• PROVIDED INFORMATION:
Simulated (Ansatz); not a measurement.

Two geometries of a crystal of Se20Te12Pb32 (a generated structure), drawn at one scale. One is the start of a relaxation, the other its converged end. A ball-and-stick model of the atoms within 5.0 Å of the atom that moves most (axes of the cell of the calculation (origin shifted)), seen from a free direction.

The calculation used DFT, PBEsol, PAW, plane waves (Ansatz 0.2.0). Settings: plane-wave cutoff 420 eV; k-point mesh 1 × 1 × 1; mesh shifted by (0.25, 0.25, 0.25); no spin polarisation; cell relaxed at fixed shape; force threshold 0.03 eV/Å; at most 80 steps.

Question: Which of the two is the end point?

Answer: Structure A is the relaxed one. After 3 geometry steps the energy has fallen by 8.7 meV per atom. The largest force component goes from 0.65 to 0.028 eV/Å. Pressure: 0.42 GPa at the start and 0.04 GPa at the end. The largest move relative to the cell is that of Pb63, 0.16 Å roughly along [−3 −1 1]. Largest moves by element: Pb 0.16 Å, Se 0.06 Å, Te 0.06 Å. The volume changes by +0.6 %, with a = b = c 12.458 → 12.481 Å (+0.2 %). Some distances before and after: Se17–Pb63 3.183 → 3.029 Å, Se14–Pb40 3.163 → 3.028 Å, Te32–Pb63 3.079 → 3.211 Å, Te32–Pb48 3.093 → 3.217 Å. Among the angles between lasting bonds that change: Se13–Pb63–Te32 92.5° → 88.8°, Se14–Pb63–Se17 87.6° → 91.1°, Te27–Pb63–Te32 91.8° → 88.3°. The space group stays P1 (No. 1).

• ACTION ITEM:
Begin at the first line of the records above and restate each line word for word, stopping after the line with "Question: Which of the two is the end point?".

• ANSWER SECTION:
Simulated (Ansatz); not a measurement.

Two geometries of a crystal of Se20Te12Pb32 (a generated structure), drawn at one scale. One is the start of a relaxation, the other its converged end. A ball-and-stick model of the atoms within 5.0 Å of the atom that moves most (axes of the cell of the calculation (origin shifted)), seen from a free direction.

The calculation used DFT, PBEsol, PAW, plane waves (Ansatz 0.2.0). Settings: plane-wave cutoff 420 eV; k-point mesh 1 × 1 × 1; mesh shifted by (0.25, 0.25, 0.25); no spin polarisation; cell relaxed at fixed shape; force threshold 0.03 eV/Å; at most 80 steps.

Question: Which of the two is the end point?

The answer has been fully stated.